Source information:
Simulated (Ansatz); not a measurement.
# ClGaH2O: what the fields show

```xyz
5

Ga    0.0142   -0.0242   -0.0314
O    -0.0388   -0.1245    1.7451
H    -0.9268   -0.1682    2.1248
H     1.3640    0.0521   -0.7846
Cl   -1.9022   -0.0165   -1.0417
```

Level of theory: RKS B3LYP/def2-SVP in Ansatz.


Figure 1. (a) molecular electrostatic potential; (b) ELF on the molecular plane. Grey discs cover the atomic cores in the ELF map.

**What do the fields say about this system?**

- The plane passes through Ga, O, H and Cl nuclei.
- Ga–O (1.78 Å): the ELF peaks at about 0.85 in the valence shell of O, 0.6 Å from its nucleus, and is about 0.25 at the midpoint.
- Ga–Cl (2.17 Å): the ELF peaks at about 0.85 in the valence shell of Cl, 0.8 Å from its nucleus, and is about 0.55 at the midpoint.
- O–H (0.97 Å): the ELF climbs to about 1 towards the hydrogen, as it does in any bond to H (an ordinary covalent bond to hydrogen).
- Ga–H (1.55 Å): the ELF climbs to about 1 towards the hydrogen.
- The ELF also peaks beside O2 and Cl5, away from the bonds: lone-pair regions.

Task item:
Make a precise copy of the records in their entirety.

Written response:
Simulated (Ansatz); not a measurement.
# ClGaH2O: what the fields show

```xyz
5

Ga    0.0142   -0.0242   -0.0314
O    -0.0388   -0.1245    1.7451
H    -0.9268   -0.1682    2.1248
H     1.3640    0.0521   -0.7846
Cl   -1.9022   -0.0165   -1.0417
```

Level of theory: RKS B3LYP/def2-SVP in Ansatz.


Figure 1. (a) molecular electrostatic potential; (b) ELF on the molecular plane. Grey discs cover the atomic cores in the ELF map.

**What do the fields say about this system?**

- The plane passes through Ga, O, H and Cl nuclei.
- Ga–O (1.78 Å): the ELF peaks at about 0.85 in the valence shell of O, 0.6 Å from its nucleus, and is about 0.25 at the midpoint.
- Ga–Cl (2.17 Å): the ELF peaks at about 0.85 in the valence shell of Cl, 0.8 Å from its nucleus, and is about 0.55 at the midpoint.
- O–H (0.97 Å): the ELF climbs to about 1 towards the hydrogen, as it does in any bond to H (an ordinary covalent bond to hydrogen).
- Ga–H (1.55 Å): the ELF climbs to about 1 towards the hydrogen.
- The ELF also peaks beside O2 and Cl5, away from the bonds: lone-pair regions.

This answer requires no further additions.